**ACTIVITY**
Give again only those lines from the start of the entries through the line holding "Aim: for TaCuN2", leaving them as they are.

**SUPPLIED INFORMATION**
··········
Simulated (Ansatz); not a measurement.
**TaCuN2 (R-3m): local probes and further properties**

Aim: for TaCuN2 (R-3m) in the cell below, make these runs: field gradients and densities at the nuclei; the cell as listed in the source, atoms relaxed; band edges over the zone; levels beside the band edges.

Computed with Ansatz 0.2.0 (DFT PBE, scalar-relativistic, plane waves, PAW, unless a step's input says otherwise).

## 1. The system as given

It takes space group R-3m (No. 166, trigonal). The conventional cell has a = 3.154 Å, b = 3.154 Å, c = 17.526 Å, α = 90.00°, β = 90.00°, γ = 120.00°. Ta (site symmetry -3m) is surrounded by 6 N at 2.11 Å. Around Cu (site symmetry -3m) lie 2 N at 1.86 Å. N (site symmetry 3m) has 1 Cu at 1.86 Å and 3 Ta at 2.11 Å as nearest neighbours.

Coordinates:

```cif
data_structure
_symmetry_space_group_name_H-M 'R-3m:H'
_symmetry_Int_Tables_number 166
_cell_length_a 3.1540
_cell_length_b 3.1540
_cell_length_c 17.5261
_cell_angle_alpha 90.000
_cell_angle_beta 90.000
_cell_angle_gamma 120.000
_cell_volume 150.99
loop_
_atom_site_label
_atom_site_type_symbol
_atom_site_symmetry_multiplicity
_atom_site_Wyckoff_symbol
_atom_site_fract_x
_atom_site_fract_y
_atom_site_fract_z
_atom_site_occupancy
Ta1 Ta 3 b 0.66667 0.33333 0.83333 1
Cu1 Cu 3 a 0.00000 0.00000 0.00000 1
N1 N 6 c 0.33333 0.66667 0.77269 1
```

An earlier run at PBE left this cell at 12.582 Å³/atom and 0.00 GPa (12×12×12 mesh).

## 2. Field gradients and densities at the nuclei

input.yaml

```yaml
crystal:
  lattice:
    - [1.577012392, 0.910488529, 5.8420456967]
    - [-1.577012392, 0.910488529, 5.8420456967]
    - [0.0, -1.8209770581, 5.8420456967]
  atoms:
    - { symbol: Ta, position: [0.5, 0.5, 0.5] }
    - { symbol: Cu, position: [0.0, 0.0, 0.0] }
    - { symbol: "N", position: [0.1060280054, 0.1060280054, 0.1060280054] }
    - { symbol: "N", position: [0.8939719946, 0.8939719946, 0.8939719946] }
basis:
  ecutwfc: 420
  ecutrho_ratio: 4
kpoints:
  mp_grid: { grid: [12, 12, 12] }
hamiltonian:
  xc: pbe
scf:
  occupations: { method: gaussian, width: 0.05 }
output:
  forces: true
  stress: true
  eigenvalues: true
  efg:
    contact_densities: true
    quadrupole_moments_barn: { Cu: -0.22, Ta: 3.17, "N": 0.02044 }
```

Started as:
··········

**WRITTEN SOLUTION**
Simulated (Ansatz); not a measurement.
**TaCuN2 (R-3m): local probes and further properties**

Aim: for TaCuN2 (R-3m) in the cell below, make these runs: field gradients and densities at the nuclei; the cell as listed in the source, atoms relaxed; band edges over the zone; levels beside the band edges.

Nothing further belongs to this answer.